*** PROVIDED INFORMATION ***

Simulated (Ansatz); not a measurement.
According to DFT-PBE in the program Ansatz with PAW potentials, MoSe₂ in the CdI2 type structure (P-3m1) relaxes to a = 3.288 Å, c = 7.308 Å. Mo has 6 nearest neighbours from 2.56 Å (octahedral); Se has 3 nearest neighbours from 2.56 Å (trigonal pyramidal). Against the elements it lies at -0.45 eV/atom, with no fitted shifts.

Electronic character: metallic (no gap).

*** End of PROVIDED INFORMATION ***

▸ BRIEF
Nothing but an exact copy of the records belongs in the answer.

▸ EXERCISE ANSWER
Simulated (Ansatz); not a measurement.
According to DFT-PBE in the program Ansatz with PAW potentials, MoSe₂ in the CdI2 type structure (P-3m1) relaxes to a = 3.288 Å, c = 7.308 Å. Mo has 6 nearest neighbours from 2.56 Å (octahedral); Se has 3 nearest neighbours from 2.56 Å (trigonal pyramidal). Against the elements it lies at -0.45 eV/atom, with no fitted shifts.

Electronic character: metallic (no gap).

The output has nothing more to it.